Action item:
Below are the records. Retype exactly the lines between the lines holding "The slope is" and "Spin-orbit coupling is", inclusive.

Source information:
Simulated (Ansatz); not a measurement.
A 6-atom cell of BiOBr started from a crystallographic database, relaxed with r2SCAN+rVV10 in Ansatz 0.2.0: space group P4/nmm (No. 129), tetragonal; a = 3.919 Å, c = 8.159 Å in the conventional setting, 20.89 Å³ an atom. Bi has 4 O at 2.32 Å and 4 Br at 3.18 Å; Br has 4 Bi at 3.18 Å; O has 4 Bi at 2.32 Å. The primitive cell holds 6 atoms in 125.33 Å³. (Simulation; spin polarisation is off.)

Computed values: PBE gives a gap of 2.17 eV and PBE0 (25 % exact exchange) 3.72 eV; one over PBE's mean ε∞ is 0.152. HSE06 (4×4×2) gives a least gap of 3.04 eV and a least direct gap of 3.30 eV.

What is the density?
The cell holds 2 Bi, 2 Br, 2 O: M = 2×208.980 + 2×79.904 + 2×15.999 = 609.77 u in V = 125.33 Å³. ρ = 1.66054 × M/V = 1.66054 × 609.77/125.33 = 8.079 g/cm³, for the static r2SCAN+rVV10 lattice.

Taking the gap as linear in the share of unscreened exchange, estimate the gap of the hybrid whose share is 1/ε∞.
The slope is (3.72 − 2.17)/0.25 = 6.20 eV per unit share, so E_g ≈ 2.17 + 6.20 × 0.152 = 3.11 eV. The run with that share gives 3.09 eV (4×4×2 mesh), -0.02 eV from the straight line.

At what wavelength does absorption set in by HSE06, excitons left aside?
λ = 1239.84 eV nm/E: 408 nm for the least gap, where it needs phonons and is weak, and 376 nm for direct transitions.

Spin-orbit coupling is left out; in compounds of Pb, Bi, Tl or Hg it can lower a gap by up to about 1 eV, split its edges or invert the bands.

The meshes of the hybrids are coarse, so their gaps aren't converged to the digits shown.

Exercise solution:
The slope is (3.72 − 2.17)/0.25 = 6.20 eV per unit share, so E_g ≈ 2.17 + 6.20 × 0.152 = 3.11 eV. The run with that share gives 3.09 eV (4×4×2 mesh), -0.02 eV from the straight line.

At what wavelength does absorption set in by HSE06, excitons left aside?
λ = 1239.84 eV nm/E: 408 nm for the least gap, where it needs phonons and is weak, and 376 nm for direct transitions.

Spin-orbit coupling is left out; in compounds of Pb, Bi, Tl or Hg it can lower a gap by up to about 1 eV, split its edges or invert the bands.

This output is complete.